**Source information:**

- Opening Delimiter -

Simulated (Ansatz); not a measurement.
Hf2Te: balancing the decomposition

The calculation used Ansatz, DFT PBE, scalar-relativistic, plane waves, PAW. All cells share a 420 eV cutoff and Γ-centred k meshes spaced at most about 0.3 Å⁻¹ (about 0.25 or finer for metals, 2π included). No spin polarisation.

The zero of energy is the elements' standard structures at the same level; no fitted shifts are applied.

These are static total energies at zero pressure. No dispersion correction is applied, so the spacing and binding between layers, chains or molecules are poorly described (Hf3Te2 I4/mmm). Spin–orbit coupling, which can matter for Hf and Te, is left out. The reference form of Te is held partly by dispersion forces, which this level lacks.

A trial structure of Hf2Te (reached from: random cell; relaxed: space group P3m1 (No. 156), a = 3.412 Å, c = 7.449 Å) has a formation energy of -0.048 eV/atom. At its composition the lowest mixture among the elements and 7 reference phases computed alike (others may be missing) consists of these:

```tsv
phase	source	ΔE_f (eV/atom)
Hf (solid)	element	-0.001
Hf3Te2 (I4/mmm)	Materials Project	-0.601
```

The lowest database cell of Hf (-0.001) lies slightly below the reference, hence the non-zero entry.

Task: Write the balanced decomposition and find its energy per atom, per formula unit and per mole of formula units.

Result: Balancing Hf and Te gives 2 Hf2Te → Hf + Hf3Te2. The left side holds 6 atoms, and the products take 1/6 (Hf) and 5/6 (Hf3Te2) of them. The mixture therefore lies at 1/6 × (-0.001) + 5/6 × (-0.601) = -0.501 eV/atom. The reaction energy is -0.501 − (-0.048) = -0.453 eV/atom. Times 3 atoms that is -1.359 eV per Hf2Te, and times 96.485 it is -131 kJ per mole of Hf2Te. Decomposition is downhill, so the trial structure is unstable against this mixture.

- Closing Delimiter -

**Assignment:** Could you restate word for word the lines above from the one containing "Hf2Te: balancing the decomposition" through the one containing "These are static", both included, and nothing else?

**Exercise answer:**
Hf2Te: balancing the decomposition

The calculation used Ansatz, DFT PBE, scalar-relativistic, plane waves, PAW. All cells share a 420 eV cutoff and Γ-centred k meshes spaced at most about 0.3 Å⁻¹ (about 0.25 or finer for metals, 2π included). No spin polarisation.

The zero of energy is the elements' standard structures at the same level; no fitted shifts are applied.

These are static total energies at zero pressure. No dispersion correction is applied, so the spacing and binding between layers, chains or molecules are poorly described (Hf3Te2 I4/mmm). Spin–orbit coupling, which can matter for Hf and Te, is left out. The reference form of Te is held partly by dispersion forces, which this level lacks.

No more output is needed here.